[[ DATASET, beginning ]]
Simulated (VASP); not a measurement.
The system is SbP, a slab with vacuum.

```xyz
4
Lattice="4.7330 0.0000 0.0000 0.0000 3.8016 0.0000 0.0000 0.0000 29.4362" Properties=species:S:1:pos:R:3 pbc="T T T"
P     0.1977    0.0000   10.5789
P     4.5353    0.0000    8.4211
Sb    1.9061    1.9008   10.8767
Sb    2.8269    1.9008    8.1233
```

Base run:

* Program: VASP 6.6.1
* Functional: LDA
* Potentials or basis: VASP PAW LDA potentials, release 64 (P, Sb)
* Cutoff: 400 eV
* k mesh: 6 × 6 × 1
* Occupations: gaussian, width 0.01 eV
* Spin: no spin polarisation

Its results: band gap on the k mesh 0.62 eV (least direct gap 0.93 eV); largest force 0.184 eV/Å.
[[ DATASET, end ]]

Set down the lines above as they stand, starting with the first line and ending with the line that contains "no spin polarisation".

Simulated (VASP); not a measurement.
The system is SbP, a slab with vacuum.

```xyz
4
Lattice="4.7330 0.0000 0.0000 0.0000 3.8016 0.0000 0.0000 0.0000 29.4362" Properties=species:S:1:pos:R:3 pbc="T T T"
P     0.1977    0.0000   10.5789
P     4.5353    0.0000    8.4211
Sb    1.9061    1.9008   10.8767
Sb    2.8269    1.9008    8.1233
```

Base run:

* Program: VASP 6.6.1
* Functional: LDA
* Potentials or basis: VASP PAW LDA potentials, release 64 (P, Sb)
* Cutoff: 400 eV
* k mesh: 6 × 6 × 1
* Occupations: gaussian, width 0.01 eV
* Spin: no spin polarisation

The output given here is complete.